__Provided information__.
▼
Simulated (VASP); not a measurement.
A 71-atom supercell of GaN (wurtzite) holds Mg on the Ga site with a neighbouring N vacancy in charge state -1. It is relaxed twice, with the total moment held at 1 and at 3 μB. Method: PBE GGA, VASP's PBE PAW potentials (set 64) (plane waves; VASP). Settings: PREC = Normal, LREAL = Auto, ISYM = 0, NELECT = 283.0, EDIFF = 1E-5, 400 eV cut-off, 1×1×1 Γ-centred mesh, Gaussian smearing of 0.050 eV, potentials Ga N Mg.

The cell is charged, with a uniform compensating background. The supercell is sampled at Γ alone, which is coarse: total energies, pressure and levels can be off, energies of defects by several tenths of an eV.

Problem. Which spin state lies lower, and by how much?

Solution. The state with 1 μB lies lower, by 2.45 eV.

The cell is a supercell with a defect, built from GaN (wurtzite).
▲

Copy exactly the lines above, starting at the opening line and finishing at the line in which "Solution. The state" occurs.

Simulated (VASP); not a measurement.
A 71-atom supercell of GaN (wurtzite) holds Mg on the Ga site with a neighbouring N vacancy in charge state -1. It is relaxed twice, with the total moment held at 1 and at 3 μB. Method: PBE GGA, VASP's PBE PAW potentials (set 64) (plane waves; VASP). Settings: PREC = Normal, LREAL = Auto, ISYM = 0, NELECT = 283.0, EDIFF = 1E-5, 400 eV cut-off, 1×1×1 Γ-centred mesh, Gaussian smearing of 0.050 eV, potentials Ga N Mg.

The cell is charged, with a uniform compensating background. The supercell is sampled at Γ alone, which is coarse: total energies, pressure and levels can be off, energies of defects by several tenths of an eV.

Problem. Which spin state lies lower, and by how much?

Solution. The state with 1 μB lies lower, by 2.45 eV.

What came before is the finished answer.